====== Data ======

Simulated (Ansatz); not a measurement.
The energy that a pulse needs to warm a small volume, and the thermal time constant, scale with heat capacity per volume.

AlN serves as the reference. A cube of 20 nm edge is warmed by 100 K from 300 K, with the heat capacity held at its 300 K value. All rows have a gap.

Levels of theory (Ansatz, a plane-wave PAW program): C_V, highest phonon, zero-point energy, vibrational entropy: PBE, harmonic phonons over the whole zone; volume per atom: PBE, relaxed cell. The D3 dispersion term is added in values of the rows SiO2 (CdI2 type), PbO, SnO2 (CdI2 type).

======

● **Activity**
What you return must be an exact retyping of the lines above starting at the line with "The energy that" and ending at the line with "AlN serves as", and nothing besides.

● **Written solution**
The energy that a pulse needs to warm a small volume, and the thermal time constant, scale with heat capacity per volume.

AlN serves as the reference. A cube of 20 nm edge is warmed by 100 K from 300 K, with the heat capacity held at its 300 K value. All rows have a gap.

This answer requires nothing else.